**** Material supplied

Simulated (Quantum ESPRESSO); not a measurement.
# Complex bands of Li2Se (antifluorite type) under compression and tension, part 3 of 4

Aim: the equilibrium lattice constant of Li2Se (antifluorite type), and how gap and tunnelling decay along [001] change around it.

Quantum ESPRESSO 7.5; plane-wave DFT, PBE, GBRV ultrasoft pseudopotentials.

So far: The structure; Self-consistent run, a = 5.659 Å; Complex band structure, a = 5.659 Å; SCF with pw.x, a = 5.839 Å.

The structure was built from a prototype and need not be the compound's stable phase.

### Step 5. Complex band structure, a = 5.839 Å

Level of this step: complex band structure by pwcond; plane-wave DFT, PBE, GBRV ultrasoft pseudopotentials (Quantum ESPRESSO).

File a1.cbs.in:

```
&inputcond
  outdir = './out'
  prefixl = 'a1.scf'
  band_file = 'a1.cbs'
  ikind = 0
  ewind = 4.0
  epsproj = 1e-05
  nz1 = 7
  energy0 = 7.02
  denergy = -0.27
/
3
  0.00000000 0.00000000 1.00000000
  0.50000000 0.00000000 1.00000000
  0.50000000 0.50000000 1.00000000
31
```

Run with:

********

* Task item *
The answer is every entry, repeated word for word.

* Response area *
Simulated (Quantum ESPRESSO); not a measurement.
# Complex bands of Li2Se (antifluorite type) under compression and tension, part 3 of 4

Aim: the equilibrium lattice constant of Li2Se (antifluorite type), and how gap and tunnelling decay along [001] change around it.

Quantum ESPRESSO 7.5; plane-wave DFT, PBE, GBRV ultrasoft pseudopotentials.

So far: The structure; Self-consistent run, a = 5.659 Å; Complex band structure, a = 5.659 Å; SCF with pw.x, a = 5.839 Å.

The structure was built from a prototype and need not be the compound's stable phase.

### Step 5. Complex band structure, a = 5.839 Å

Level of this step: complex band structure by pwcond; plane-wave DFT, PBE, GBRV ultrasoft pseudopotentials (Quantum ESPRESSO).

File a1.cbs.in:

```
&inputcond
  outdir = './out'
  prefixl = 'a1.scf'
  band_file = 'a1.cbs'
  ikind = 0
  ewind = 4.0
  epsproj = 1e-05
  nz1 = 7
  energy0 = 7.02
  denergy = -0.27
/
3
  0.00000000 0.00000000 1.00000000
  0.50000000 0.00000000 1.00000000
  0.50000000 0.50000000 1.00000000
31
```

Run with:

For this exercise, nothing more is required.